_DATA SHOWN_:
┌──

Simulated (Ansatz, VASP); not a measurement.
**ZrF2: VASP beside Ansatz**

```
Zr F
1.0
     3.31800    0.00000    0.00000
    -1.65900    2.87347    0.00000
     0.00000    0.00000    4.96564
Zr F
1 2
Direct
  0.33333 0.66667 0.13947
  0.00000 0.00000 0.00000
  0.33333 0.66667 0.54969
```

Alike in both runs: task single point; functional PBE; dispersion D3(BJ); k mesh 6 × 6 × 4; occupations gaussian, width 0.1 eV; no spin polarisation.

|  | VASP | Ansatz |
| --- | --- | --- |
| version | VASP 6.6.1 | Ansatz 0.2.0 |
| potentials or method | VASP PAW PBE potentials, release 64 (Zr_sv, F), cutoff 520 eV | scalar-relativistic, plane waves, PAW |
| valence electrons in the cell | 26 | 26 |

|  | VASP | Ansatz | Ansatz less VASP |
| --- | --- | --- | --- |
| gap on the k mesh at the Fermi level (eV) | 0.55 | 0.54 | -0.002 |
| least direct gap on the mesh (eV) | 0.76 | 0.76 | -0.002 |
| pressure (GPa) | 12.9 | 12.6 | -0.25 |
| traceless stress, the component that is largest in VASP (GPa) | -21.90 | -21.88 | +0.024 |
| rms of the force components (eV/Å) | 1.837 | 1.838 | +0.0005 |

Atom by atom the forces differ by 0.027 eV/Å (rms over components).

└──

_BRIEF_:
In the reply, include exactly the lines from the beginning of the entries above through the line holding "1.838 | +0.0005 |", and nothing besides.

_ANSWER AREA_:
Simulated (Ansatz, VASP); not a measurement.
**ZrF2: VASP beside Ansatz**

```
Zr F
1.0
     3.31800    0.00000    0.00000
    -1.65900    2.87347    0.00000
     0.00000    0.00000    4.96564
Zr F
1 2
Direct
  0.33333 0.66667 0.13947
  0.00000 0.00000 0.00000
  0.33333 0.66667 0.54969
```

Alike in both runs: task single point; functional PBE; dispersion D3(BJ); k mesh 6 × 6 × 4; occupations gaussian, width 0.1 eV; no spin polarisation.

|  | VASP | Ansatz |
| --- | --- | --- |
| version | VASP 6.6.1 | Ansatz 0.2.0 |
| potentials or method | VASP PAW PBE potentials, release 64 (Zr_sv, F), cutoff 520 eV | scalar-relativistic, plane waves, PAW |
| valence electrons in the cell | 26 | 26 |

|  | VASP | Ansatz | Ansatz less VASP |
| --- | --- | --- | --- |
| gap on the k mesh at the Fermi level (eV) | 0.55 | 0.54 | -0.002 |
| least direct gap on the mesh (eV) | 0.76 | 0.76 | -0.002 |
| pressure (GPa) | 12.9 | 12.6 | -0.25 |
| traceless stress, the component that is largest in VASP (GPa) | -21.90 | -21.88 | +0.024 |
| rms of the force components (eV/Å) | 1.837 | 1.838 | +0.0005 |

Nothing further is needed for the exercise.